(STUDY MATERIAL)
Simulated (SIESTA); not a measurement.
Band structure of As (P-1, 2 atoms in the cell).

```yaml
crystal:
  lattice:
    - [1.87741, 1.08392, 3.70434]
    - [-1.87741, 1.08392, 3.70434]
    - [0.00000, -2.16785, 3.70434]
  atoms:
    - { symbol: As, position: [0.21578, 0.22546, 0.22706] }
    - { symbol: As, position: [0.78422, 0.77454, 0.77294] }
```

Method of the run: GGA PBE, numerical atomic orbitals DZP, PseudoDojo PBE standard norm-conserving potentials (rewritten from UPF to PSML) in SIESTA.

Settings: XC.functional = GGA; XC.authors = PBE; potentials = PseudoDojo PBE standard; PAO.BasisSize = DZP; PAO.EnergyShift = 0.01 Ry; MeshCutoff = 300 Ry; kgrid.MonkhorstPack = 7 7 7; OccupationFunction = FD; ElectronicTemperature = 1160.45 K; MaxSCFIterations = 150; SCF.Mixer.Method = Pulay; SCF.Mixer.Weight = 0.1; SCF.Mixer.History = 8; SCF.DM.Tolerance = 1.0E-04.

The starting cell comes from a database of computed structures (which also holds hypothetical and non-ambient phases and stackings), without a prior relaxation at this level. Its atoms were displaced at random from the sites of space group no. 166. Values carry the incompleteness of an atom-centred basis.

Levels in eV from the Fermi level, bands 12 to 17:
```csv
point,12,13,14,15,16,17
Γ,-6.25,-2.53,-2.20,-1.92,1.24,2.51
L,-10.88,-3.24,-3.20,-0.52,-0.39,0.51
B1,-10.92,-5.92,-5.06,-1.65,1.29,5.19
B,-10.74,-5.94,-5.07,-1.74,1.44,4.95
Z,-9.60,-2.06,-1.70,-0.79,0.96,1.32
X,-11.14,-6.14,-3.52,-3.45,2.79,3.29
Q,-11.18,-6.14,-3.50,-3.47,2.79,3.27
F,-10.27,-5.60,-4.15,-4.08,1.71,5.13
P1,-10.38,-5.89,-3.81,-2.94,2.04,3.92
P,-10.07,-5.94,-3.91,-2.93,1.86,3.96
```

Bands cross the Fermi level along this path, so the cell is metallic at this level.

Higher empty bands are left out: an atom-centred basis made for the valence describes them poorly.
(End STUDY MATERIAL)

* [TASK ITEM]: What you give back should be exactly the lines of the data above from the line with "Band structure of" through the line with "Settings: XC.functional = GGA;", both of those included, and nothing more.

* [ANSWER AREA]:
Band structure of As (P-1, 2 atoms in the cell).

```yaml
crystal:
  lattice:
    - [1.87741, 1.08392, 3.70434]
    - [-1.87741, 1.08392, 3.70434]
    - [0.00000, -2.16785, 3.70434]
  atoms:
    - { symbol: As, position: [0.21578, 0.22546, 0.22706] }
    - { symbol: As, position: [0.78422, 0.77454, 0.77294] }
```

Method of the run: GGA PBE, numerical atomic orbitals DZP, PseudoDojo PBE standard norm-conserving potentials (rewritten from UPF to PSML) in SIESTA.

Settings: XC.functional = GGA; XC.authors = PBE; potentials = PseudoDojo PBE standard; PAO.BasisSize = DZP; PAO.EnergyShift = 0.01 Ry; MeshCutoff = 300 Ry; kgrid.MonkhorstPack = 7 7 7; OccupationFunction = FD; ElectronicTemperature = 1160.45 K; MaxSCFIterations = 150; SCF.Mixer.Method = Pulay; SCF.Mixer.Weight = 0.1; SCF.Mixer.History = 8; SCF.DM.Tolerance = 1.0E-04.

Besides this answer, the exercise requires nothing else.